▸ Task item: Below are entries; write every one of them out again exactly.

**** Information
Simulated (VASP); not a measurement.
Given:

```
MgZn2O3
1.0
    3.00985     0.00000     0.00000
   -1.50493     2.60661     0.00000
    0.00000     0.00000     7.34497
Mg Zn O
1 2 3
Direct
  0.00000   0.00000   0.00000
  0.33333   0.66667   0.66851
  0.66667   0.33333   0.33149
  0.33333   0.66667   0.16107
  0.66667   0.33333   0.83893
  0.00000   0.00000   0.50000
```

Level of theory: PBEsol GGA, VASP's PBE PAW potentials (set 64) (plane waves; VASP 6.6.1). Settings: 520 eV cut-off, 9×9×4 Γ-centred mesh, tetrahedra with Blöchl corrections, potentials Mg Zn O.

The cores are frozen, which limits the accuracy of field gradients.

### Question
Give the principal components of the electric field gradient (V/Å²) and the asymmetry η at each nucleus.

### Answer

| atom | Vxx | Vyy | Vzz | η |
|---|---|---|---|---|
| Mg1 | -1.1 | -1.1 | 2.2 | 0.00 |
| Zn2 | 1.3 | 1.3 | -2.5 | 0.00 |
********

▸ Exercise response:
Simulated (VASP); not a measurement.
Given:

```
MgZn2O3
1.0
    3.00985     0.00000     0.00000
   -1.50493     2.60661     0.00000
    0.00000     0.00000     7.34497
Mg Zn O
1 2 3
Direct
  0.00000   0.00000   0.00000
  0.33333   0.66667   0.66851
  0.66667   0.33333   0.33149
  0.33333   0.66667   0.16107
  0.66667   0.33333   0.83893
  0.00000   0.00000   0.50000
```

Level of theory: PBEsol GGA, VASP's PBE PAW potentials (set 64) (plane waves; VASP 6.6.1). Settings: 520 eV cut-off, 9×9×4 Γ-centred mesh, tetrahedra with Blöchl corrections, potentials Mg Zn O.

The cores are frozen, which limits the accuracy of field gradients.

### Question
Give the principal components of the electric field gradient (V/Å²) and the asymmetry η at each nucleus.

### Answer

| atom | Vxx | Vyy | Vzz | η |
|---|---|---|---|---|
| Mg1 | -1.1 | -1.1 | 2.2 | 0.00 |
| Zn2 | 1.3 | 1.3 | -2.5 | 0.00 |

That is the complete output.